**** Study material ****
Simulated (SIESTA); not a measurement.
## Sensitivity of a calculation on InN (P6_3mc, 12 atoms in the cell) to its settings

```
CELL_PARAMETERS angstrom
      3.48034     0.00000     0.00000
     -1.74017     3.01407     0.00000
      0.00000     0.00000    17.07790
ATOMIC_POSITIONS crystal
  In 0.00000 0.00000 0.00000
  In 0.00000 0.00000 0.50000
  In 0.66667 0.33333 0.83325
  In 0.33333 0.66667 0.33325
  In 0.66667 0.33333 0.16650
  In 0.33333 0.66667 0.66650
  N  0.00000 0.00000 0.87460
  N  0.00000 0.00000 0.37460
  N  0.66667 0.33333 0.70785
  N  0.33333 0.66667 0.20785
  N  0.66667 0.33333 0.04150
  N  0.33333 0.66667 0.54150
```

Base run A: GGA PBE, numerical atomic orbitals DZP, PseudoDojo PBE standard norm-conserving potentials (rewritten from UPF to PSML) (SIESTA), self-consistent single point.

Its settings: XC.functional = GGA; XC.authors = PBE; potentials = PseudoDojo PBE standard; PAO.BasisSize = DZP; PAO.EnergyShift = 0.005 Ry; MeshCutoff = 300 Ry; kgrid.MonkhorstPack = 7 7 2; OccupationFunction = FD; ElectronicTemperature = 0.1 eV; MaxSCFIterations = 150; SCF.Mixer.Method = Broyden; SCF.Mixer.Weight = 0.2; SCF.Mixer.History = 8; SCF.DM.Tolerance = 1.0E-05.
****

=== Assignment ===
Please retype the data exactly as it stands, from its first line down to the line that contains "Base run A: GGA", then stop.

=== Task output ===
Simulated (SIESTA); not a measurement.
## Sensitivity of a calculation on InN (P6_3mc, 12 atoms in the cell) to its settings

```
CELL_PARAMETERS angstrom
      3.48034     0.00000     0.00000
     -1.74017     3.01407     0.00000
      0.00000     0.00000    17.07790
ATOMIC_POSITIONS crystal
  In 0.00000 0.00000 0.00000
  In 0.00000 0.00000 0.50000
  In 0.66667 0.33333 0.83325
  In 0.33333 0.66667 0.33325
  In 0.66667 0.33333 0.16650
  In 0.33333 0.66667 0.66650
  N  0.00000 0.00000 0.87460
  N  0.00000 0.00000 0.37460
  N  0.66667 0.33333 0.70785
  N  0.33333 0.66667 0.20785
  N  0.66667 0.33333 0.04150
  N  0.33333 0.66667 0.54150
```

Base run A: GGA PBE, numerical atomic orbitals DZP, PseudoDojo PBE standard norm-conserving potentials (rewritten from UPF to PSML) (SIESTA), self-consistent single point.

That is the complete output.